DATA TO EXAMINE Start Marker
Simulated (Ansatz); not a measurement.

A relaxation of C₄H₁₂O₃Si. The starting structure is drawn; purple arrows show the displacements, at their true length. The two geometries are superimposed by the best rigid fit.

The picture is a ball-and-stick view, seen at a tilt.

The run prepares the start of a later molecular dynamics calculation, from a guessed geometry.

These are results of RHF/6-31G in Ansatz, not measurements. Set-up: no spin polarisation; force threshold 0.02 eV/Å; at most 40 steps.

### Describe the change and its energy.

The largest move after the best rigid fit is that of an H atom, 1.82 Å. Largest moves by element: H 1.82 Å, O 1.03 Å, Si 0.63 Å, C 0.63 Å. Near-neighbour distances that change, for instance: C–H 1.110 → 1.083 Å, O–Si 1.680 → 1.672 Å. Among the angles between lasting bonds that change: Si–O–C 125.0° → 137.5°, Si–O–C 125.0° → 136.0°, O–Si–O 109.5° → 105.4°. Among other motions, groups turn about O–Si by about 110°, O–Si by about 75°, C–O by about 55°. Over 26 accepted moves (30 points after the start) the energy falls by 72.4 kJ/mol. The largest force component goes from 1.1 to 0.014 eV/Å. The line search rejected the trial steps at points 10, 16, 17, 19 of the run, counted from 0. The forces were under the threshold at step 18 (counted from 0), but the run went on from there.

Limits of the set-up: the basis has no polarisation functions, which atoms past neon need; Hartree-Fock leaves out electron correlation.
DATA TO EXAMINE End Marker

■ **ACTIVITY**
Print only the lines from the top of the data above down to the line holding "### Describe the change and its energy.", inclusive.

■ **ANSWER SECTION**
Simulated (Ansatz); not a measurement.

A relaxation of C₄H₁₂O₃Si. The starting structure is drawn; purple arrows show the displacements, at their true length. The two geometries are superimposed by the best rigid fit.

The picture is a ball-and-stick view, seen at a tilt.

The run prepares the start of a later molecular dynamics calculation, from a guessed geometry.

These are results of RHF/6-31G in Ansatz, not measurements. Set-up: no spin polarisation; force threshold 0.02 eV/Å; at most 40 steps.

### Describe the change and its energy.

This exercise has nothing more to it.